◆ Entries shown:
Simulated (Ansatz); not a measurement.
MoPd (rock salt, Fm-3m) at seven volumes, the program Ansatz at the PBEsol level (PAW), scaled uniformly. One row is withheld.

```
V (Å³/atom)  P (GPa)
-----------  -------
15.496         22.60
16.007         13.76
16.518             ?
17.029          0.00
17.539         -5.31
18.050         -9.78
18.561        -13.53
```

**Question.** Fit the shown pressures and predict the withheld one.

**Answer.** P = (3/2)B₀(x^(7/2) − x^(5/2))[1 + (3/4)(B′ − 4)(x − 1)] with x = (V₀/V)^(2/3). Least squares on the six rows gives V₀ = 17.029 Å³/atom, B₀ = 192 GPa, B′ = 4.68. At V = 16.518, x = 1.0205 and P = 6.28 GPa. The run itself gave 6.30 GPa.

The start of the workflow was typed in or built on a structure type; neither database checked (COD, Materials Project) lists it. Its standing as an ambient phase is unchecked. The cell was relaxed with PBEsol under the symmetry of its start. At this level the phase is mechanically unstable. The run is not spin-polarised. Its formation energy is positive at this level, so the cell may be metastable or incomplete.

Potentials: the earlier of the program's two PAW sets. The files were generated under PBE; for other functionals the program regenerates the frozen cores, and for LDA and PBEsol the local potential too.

◆ Activity: Take the material above and print all of it exactly.

◆ Answer space:
Simulated (Ansatz); not a measurement.
MoPd (rock salt, Fm-3m) at seven volumes, the program Ansatz at the PBEsol level (PAW), scaled uniformly. One row is withheld.

```
V (Å³/atom)  P (GPa)
-----------  -------
15.496         22.60
16.007         13.76
16.518             ?
17.029          0.00
17.539         -5.31
18.050         -9.78
18.561        -13.53
```

**Question.** Fit the shown pressures and predict the withheld one.

**Answer.** P = (3/2)B₀(x^(7/2) − x^(5/2))[1 + (3/4)(B′ − 4)(x − 1)] with x = (V₀/V)^(2/3). Least squares on the six rows gives V₀ = 17.029 Å³/atom, B₀ = 192 GPa, B′ = 4.68. At V = 16.518, x = 1.0205 and P = 6.28 GPa. The run itself gave 6.30 GPa.

The start of the workflow was typed in or built on a structure type; neither database checked (COD, Materials Project) lists it. Its standing as an ambient phase is unchecked. The cell was relaxed with PBEsol under the symmetry of its start. At this level the phase is mechanically unstable. The run is not spin-polarised. Its formation energy is positive at this level, so the cell may be metastable or incomplete.

Potentials: the earlier of the program's two PAW sets. The files were generated under PBE; for other functionals the program regenerates the frozen cores, and for LDA and PBEsol the local potential too.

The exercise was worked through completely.